*** Begin section ***

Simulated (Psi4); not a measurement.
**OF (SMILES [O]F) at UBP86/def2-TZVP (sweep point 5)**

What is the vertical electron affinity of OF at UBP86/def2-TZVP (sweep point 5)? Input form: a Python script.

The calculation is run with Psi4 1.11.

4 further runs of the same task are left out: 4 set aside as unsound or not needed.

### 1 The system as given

*** End section ***

Once the listing above has been read, restate it exactly.

Simulated (Psi4); not a measurement.
**OF (SMILES [O]F) at UBP86/def2-TZVP (sweep point 5)**

What is the vertical electron affinity of OF at UBP86/def2-TZVP (sweep point 5)? Input form: a Python script.

The calculation is run with Psi4 1.11.

4 further runs of the same task are left out: 4 set aside as unsound or not needed.

### 1 The system as given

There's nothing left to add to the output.